--- START ---
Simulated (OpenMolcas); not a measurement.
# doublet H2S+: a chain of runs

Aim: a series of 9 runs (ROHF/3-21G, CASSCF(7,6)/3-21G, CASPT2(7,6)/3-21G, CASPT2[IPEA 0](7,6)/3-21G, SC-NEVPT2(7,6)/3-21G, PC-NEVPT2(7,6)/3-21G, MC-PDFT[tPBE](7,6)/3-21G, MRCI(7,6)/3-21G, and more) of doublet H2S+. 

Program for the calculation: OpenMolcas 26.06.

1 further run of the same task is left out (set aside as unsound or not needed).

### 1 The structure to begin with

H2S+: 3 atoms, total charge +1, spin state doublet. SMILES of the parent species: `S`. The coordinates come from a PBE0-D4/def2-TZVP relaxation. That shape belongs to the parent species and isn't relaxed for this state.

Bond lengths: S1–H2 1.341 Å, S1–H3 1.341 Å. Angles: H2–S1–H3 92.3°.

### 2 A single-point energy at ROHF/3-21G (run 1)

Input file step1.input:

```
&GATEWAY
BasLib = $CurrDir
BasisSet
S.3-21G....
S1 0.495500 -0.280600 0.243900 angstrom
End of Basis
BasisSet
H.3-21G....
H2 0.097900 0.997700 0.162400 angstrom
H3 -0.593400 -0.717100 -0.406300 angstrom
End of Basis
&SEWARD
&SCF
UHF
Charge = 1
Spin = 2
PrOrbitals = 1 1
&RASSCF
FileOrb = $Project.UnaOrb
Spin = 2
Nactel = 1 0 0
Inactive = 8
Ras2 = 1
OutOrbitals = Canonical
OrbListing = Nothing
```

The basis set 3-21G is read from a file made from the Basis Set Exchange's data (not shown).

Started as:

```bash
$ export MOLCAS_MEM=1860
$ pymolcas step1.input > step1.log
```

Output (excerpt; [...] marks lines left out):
--- END ---

Starting with the first line of the records, repeat every line up to and including the one containing "Aim: a series", and nothing else.

Task result:
Simulated (OpenMolcas); not a measurement.
# doublet H2S+: a chain of runs

Aim: a series of 9 runs (ROHF/3-21G, CASSCF(7,6)/3-21G, CASPT2(7,6)/3-21G, CASPT2[IPEA 0](7,6)/3-21G, SC-NEVPT2(7,6)/3-21G, PC-NEVPT2(7,6)/3-21G, MC-PDFT[tPBE](7,6)/3-21G, MRCI(7,6)/3-21G, and more) of doublet H2S+. 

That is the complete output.